== SUPPLIED DATA ==
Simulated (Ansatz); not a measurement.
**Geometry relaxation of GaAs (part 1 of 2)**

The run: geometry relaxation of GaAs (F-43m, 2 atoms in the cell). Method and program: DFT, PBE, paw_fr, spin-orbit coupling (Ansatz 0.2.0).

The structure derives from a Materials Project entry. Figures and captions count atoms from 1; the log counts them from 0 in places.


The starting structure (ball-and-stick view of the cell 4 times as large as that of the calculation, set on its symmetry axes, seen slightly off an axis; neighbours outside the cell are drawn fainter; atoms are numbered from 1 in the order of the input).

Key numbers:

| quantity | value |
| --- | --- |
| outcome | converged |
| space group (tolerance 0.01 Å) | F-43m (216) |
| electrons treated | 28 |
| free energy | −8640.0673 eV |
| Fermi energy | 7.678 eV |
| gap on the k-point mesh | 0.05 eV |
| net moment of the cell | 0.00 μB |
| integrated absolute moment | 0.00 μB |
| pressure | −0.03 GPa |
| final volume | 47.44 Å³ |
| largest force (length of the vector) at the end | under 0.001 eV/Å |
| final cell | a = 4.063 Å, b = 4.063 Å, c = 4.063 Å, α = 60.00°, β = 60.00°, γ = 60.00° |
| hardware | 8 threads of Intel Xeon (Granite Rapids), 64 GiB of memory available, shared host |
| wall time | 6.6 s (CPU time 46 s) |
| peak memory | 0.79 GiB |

== ASSIGNED TASK ==
Your answer must be an exact copy of all the entries.

== EXERCISE RESULT ==
Simulated (Ansatz); not a measurement.
**Geometry relaxation of GaAs (part 1 of 2)**

The run: geometry relaxation of GaAs (F-43m, 2 atoms in the cell). Method and program: DFT, PBE, paw_fr, spin-orbit coupling (Ansatz 0.2.0).

The structure derives from a Materials Project entry. Figures and captions count atoms from 1; the log counts them from 0 in places.


The starting structure (ball-and-stick view of the cell 4 times as large as that of the calculation, set on its symmetry axes, seen slightly off an axis; neighbours outside the cell are drawn fainter; atoms are numbered from 1 in the order of the input).

Key numbers:

| quantity | value |
| --- | --- |
| outcome | converged |
| space group (tolerance 0.01 Å) | F-43m (216) |
| electrons treated | 28 |
| free energy | −8640.0673 eV |
| Fermi energy | 7.678 eV |
| gap on the k-point mesh | 0.05 eV |
| net moment of the cell | 0.00 μB |
| integrated absolute moment | 0.00 μB |
| pressure | −0.03 GPa |
| final volume | 47.44 Å³ |
| largest force (length of the vector) at the end | under 0.001 eV/Å |
| final cell | a = 4.063 Å, b = 4.063 Å, c = 4.063 Å, α = 60.00°, β = 60.00°, γ = 60.00° |
| hardware | 8 threads of Intel Xeon (Granite Rapids), 64 GiB of memory available, shared host |
| wall time | 6.6 s (CPU time 46 s) |
| peak memory | 0.79 GiB |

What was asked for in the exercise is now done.